Start of Dataset

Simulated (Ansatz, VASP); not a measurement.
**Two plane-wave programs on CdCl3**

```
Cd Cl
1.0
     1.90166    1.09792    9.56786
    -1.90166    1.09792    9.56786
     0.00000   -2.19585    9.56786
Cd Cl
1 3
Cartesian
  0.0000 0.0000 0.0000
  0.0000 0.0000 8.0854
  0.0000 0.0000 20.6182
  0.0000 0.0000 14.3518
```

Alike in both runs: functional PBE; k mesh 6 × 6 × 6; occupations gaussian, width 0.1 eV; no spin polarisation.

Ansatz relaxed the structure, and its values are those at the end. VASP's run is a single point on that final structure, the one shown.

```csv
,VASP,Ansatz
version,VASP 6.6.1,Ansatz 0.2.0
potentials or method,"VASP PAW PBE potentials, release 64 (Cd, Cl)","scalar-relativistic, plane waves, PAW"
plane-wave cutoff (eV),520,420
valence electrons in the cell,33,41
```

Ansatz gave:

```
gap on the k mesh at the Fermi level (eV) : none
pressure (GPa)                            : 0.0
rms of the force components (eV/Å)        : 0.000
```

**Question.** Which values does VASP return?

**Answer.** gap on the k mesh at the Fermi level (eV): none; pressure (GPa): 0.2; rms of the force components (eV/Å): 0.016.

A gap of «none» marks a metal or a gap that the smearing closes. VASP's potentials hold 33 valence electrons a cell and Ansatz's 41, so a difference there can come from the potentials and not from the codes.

End of Dataset

• _Assigned task_:
Take from the material above the lines running from the one with "programs on CdCl3**" through the one with "components (eV/Å): 0.016.", and repeat them exactly, with nothing else.

• _Result_:
**Two plane-wave programs on CdCl3**

```
Cd Cl
1.0
     1.90166    1.09792    9.56786
    -1.90166    1.09792    9.56786
     0.00000   -2.19585    9.56786
Cd Cl
1 3
Cartesian
  0.0000 0.0000 0.0000
  0.0000 0.0000 8.0854
  0.0000 0.0000 20.6182
  0.0000 0.0000 14.3518
```

Alike in both runs: functional PBE; k mesh 6 × 6 × 6; occupations gaussian, width 0.1 eV; no spin polarisation.

Ansatz relaxed the structure, and its values are those at the end. VASP's run is a single point on that final structure, the one shown.

```csv
,VASP,Ansatz
version,VASP 6.6.1,Ansatz 0.2.0
potentials or method,"VASP PAW PBE potentials, release 64 (Cd, Cl)","scalar-relativistic, plane waves, PAW"
plane-wave cutoff (eV),520,420
valence electrons in the cell,33,41
```

Ansatz gave:

```
gap on the k mesh at the Fermi level (eV) : none
pressure (GPa)                            : 0.0
rms of the force components (eV/Å)        : 0.000
```

**Question.** Which values does VASP return?

**Answer.** gap on the k mesh at the Fermi level (eV): none; pressure (GPa): 0.2; rms of the force components (eV/Å): 0.016.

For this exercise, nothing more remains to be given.